» RECORDS SUPPLIED

**********

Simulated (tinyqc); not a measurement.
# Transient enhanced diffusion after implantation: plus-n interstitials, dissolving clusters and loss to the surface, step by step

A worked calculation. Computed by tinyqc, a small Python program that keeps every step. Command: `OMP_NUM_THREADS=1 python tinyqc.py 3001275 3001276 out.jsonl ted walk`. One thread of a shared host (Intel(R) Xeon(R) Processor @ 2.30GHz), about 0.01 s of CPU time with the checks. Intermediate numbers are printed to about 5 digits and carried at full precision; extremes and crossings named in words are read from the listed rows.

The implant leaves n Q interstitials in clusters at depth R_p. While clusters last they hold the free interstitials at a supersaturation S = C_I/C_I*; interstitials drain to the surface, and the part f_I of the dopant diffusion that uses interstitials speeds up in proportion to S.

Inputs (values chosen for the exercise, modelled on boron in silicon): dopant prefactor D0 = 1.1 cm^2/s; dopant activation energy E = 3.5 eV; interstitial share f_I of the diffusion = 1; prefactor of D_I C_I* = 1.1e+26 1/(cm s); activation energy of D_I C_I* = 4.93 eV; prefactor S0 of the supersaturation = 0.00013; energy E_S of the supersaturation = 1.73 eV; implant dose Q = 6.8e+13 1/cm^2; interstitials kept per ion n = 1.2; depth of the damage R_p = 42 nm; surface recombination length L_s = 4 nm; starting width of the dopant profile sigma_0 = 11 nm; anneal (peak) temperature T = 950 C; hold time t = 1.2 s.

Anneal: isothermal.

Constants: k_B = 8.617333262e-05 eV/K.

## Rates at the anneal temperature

**********

» WORK TASK
Print each line of the data exactly. Keep all of it.

» TASK OUTPUT
Simulated (tinyqc); not a measurement.
# Transient enhanced diffusion after implantation: plus-n interstitials, dissolving clusters and loss to the surface, step by step

A worked calculation. Computed by tinyqc, a small Python program that keeps every step. Command: `OMP_NUM_THREADS=1 python tinyqc.py 3001275 3001276 out.jsonl ted walk`. One thread of a shared host (Intel(R) Xeon(R) Processor @ 2.30GHz), about 0.01 s of CPU time with the checks. Intermediate numbers are printed to about 5 digits and carried at full precision; extremes and crossings named in words are read from the listed rows.

The implant leaves n Q interstitials in clusters at depth R_p. While clusters last they hold the free interstitials at a supersaturation S = C_I/C_I*; interstitials drain to the surface, and the part f_I of the dopant diffusion that uses interstitials speeds up in proportion to S.

Inputs (values chosen for the exercise, modelled on boron in silicon): dopant prefactor D0 = 1.1 cm^2/s; dopant activation energy E = 3.5 eV; interstitial share f_I of the diffusion = 1; prefactor of D_I C_I* = 1.1e+26 1/(cm s); activation energy of D_I C_I* = 4.93 eV; prefactor S0 of the supersaturation = 0.00013; energy E_S of the supersaturation = 1.73 eV; implant dose Q = 6.8e+13 1/cm^2; interstitials kept per ion n = 1.2; depth of the damage R_p = 42 nm; surface recombination length L_s = 4 nm; starting width of the dopant profile sigma_0 = 11 nm; anneal (peak) temperature T = 950 C; hold time t = 1.2 s.

Anneal: isothermal.

Constants: k_B = 8.617333262e-05 eV/K.

## Rates at the anneal temperature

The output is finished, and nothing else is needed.